ASSIGNED TASK: Among the entries below, find the line with "Ansatz relaxed the", then quote it and each following line up to and including the line with "Ansatz 0.2.0 |", and nothing else.

EXTRACTED MATERIAL:
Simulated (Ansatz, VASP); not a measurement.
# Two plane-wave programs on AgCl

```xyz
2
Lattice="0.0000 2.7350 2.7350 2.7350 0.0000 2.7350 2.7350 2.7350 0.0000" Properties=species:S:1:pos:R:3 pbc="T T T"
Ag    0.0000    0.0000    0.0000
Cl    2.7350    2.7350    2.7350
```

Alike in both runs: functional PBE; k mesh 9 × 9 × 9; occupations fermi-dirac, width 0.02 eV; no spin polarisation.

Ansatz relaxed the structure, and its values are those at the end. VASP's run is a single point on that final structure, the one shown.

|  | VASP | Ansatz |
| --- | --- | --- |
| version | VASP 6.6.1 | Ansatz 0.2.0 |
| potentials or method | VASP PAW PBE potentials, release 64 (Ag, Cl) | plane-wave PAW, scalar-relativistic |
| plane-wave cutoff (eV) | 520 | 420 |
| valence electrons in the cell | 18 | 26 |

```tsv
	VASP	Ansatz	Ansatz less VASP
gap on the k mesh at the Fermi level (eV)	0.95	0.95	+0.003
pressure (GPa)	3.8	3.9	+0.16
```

RESPONSE AREA:
Ansatz relaxed the structure, and its values are those at the end. VASP's run is a single point on that final structure, the one shown.

|  | VASP | Ansatz |
| --- | --- | --- |
| version | VASP 6.6.1 | Ansatz 0.2.0 |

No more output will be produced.